::::::
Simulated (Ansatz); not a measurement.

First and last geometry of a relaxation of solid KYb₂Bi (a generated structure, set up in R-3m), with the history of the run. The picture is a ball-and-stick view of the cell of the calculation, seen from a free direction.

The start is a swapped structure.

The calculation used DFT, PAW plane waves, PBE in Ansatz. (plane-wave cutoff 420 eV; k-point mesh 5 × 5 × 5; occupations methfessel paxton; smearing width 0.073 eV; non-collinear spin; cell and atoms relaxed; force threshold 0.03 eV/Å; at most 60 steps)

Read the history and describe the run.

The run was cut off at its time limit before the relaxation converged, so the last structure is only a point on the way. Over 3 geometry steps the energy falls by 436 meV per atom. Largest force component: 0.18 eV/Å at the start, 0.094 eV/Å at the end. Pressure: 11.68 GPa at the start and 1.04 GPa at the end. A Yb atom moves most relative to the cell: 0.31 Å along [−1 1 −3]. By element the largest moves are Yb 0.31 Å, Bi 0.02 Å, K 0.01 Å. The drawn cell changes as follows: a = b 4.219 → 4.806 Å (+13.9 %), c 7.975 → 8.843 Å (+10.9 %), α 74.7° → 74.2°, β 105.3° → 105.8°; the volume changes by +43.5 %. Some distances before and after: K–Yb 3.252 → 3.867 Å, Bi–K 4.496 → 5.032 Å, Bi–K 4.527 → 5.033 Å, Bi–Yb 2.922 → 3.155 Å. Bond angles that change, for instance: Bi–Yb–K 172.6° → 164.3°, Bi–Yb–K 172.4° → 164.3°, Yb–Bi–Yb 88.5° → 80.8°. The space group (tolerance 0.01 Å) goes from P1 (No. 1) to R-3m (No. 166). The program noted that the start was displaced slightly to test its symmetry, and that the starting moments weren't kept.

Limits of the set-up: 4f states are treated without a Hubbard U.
::::::

§ Requirement
Word for word, repeat the data from its first line through the line with "Read the history and describe the run.", including both of those lines and no others.

§ Reply
Simulated (Ansatz); not a measurement.

First and last geometry of a relaxation of solid KYb₂Bi (a generated structure, set up in R-3m), with the history of the run. The picture is a ball-and-stick view of the cell of the calculation, seen from a free direction.

The start is a swapped structure.

The calculation used DFT, PAW plane waves, PBE in Ansatz. (plane-wave cutoff 420 eV; k-point mesh 5 × 5 × 5; occupations methfessel paxton; smearing width 0.073 eV; non-collinear spin; cell and atoms relaxed; force threshold 0.03 eV/Å; at most 60 steps)

Read the history and describe the run.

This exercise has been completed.